DATASET RECORDS
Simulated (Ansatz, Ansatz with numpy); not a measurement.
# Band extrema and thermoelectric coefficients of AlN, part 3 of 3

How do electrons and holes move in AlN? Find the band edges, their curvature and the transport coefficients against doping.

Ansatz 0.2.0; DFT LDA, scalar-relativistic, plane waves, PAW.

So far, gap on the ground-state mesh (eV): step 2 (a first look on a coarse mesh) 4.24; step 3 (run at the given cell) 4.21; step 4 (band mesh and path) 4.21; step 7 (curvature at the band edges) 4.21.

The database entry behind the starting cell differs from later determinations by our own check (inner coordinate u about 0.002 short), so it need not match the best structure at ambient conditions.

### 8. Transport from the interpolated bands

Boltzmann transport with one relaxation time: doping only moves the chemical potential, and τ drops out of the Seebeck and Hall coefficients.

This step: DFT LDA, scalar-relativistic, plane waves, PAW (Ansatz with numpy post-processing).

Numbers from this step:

WORK ORDER
The line containing "So far, gap" marks the end. Please print exactly every line from the top of the data to it, both included, and nothing more.

ANSWER AREA
Simulated (Ansatz, Ansatz with numpy); not a measurement.
# Band extrema and thermoelectric coefficients of AlN, part 3 of 3

How do electrons and holes move in AlN? Find the band edges, their curvature and the transport coefficients against doping.

Ansatz 0.2.0; DFT LDA, scalar-relativistic, plane waves, PAW.

So far, gap on the ground-state mesh (eV): step 2 (a first look on a coarse mesh) 4.24; step 3 (run at the given cell) 4.21; step 4 (band mesh and path) 4.21; step 7 (curvature at the band edges) 4.21.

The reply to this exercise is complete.